§ **WORK TASK**
Every line below needs to be reproduced exactly.

:: DATASET CONTENT ::
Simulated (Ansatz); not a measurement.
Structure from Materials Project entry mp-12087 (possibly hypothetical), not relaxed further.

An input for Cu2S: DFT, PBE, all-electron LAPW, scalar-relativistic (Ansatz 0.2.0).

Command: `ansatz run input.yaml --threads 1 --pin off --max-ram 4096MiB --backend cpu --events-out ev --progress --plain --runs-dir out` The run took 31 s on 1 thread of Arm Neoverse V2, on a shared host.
:::

§ **EXERCISE OUTPUT**
Simulated (Ansatz); not a measurement.
Structure from Materials Project entry mp-12087 (possibly hypothetical), not relaxed further.

An input for Cu2S: DFT, PBE, all-electron LAPW, scalar-relativistic (Ansatz 0.2.0).

Command: `ansatz run input.yaml --threads 1 --pin off --max-ram 4096MiB --backend cpu --events-out ev --progress --plain --runs-dir out` The run took 31 s on 1 thread of Arm Neoverse V2, on a shared host.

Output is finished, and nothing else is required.